**DATASET CONTENT**
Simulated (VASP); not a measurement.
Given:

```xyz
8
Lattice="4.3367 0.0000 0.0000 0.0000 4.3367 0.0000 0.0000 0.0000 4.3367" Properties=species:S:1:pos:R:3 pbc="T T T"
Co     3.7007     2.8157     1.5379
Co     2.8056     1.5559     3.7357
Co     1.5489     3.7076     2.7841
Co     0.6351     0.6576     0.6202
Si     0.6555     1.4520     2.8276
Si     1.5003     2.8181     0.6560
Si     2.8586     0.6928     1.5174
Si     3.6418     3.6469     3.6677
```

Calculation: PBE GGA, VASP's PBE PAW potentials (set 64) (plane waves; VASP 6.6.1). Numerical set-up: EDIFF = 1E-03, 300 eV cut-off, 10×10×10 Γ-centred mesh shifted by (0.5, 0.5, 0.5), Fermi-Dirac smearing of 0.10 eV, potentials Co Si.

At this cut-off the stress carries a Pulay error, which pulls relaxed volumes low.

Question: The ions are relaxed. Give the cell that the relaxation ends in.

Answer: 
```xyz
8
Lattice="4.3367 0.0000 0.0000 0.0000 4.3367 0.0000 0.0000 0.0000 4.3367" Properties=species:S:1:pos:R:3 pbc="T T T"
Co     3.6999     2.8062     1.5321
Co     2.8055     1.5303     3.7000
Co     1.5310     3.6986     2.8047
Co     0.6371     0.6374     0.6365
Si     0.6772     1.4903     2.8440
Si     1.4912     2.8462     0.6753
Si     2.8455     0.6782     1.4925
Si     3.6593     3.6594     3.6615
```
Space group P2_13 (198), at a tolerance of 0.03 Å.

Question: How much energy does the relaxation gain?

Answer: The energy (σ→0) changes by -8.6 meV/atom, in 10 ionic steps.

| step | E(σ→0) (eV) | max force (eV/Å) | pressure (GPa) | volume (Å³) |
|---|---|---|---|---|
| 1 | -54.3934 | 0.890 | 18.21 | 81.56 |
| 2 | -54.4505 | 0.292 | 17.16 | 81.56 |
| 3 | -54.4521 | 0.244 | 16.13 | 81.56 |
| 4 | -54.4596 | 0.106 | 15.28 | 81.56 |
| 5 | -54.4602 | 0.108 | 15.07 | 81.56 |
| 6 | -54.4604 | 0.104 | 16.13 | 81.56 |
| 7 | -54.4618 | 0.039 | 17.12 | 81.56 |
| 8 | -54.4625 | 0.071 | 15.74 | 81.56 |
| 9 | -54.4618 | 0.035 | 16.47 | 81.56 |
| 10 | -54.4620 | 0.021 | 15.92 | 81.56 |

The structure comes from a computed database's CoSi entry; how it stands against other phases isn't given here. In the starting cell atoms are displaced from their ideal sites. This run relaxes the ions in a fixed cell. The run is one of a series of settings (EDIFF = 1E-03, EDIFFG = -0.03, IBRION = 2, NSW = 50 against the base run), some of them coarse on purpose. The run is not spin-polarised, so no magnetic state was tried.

**BRIEF**
Set down, unchanged, only those lines above that fall between the line with "15.74 | 81.56 |" and the line with "15.92 | 81.56 |", the two end lines included.

**RESPONSE**
| 8 | -54.4625 | 0.071 | 15.74 | 81.56 |
| 9 | -54.4618 | 0.035 | 16.47 | 81.56 |
| 10 | -54.4620 | 0.021 | 15.92 | 81.56 |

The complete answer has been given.